*** Begin section ***
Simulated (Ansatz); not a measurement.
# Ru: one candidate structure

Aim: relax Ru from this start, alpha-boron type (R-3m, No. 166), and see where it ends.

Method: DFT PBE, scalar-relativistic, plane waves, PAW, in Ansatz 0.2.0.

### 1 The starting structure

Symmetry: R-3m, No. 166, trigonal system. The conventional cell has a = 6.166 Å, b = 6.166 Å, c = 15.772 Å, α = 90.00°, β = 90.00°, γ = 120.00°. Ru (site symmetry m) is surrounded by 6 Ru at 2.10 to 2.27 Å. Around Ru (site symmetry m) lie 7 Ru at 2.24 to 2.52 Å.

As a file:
*** End section ***

ASSIGNED TASK ▸
All of the entries must be given again, word for word.

WRITTEN SOLUTION ▸
Simulated (Ansatz); not a measurement.
# Ru: one candidate structure

Aim: relax Ru from this start, alpha-boron type (R-3m, No. 166), and see where it ends.

Method: DFT PBE, scalar-relativistic, plane waves, PAW, in Ansatz 0.2.0.

### 1 The starting structure

Symmetry: R-3m, No. 166, trigonal system. The conventional cell has a = 6.166 Å, b = 6.166 Å, c = 15.772 Å, α = 90.00°, β = 90.00°, γ = 120.00°. Ru (site symmetry m) is surrounded by 6 Ru at 2.10 to 2.27 Å. Around Ru (site symmetry m) lie 7 Ru at 2.24 to 2.52 Å.

As a file:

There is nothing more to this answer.